BRIEF — Within the material below, locate the line with "# HF/cc-pVDZ (density" and the line with "The species is", then return those two lines and all lines between them, exactly as written.

DATASET RECORDS —
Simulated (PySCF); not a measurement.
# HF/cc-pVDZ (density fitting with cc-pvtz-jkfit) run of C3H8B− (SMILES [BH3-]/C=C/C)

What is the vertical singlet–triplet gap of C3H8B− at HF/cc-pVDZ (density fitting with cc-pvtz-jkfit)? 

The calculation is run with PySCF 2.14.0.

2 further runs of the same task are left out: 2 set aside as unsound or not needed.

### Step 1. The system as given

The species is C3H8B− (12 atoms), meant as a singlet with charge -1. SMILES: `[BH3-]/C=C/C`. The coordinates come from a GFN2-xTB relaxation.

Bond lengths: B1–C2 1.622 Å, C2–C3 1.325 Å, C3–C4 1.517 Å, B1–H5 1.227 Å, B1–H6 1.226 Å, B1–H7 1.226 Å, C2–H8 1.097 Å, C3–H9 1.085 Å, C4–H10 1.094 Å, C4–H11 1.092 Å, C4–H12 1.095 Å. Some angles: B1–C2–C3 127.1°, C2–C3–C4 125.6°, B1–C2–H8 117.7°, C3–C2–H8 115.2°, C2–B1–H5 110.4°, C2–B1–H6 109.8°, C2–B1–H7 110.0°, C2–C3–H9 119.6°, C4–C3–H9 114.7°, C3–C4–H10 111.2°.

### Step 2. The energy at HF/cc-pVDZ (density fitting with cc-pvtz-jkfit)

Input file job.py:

WRITTEN RESPONSE —
# HF/cc-pVDZ (density fitting with cc-pvtz-jkfit) run of C3H8B− (SMILES [BH3-]/C=C/C)

What is the vertical singlet–triplet gap of C3H8B− at HF/cc-pVDZ (density fitting with cc-pvtz-jkfit)? 

The calculation is run with PySCF 2.14.0.

2 further runs of the same task are left out: 2 set aside as unsound or not needed.

### Step 1. The system as given

The species is C3H8B− (12 atoms), meant as a singlet with charge -1. SMILES: `[BH3-]/C=C/C`. The coordinates come from a GFN2-xTB relaxation.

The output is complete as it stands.